ASSIGNMENT - Only the opening lines of the listing, through the one with "Program: Ansatz.", are to be retyped, each exactly as it stands.

--------------------
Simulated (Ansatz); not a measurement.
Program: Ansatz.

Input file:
--------------------

TASK RESULT -
Simulated (Ansatz); not a measurement.
Program: Ansatz.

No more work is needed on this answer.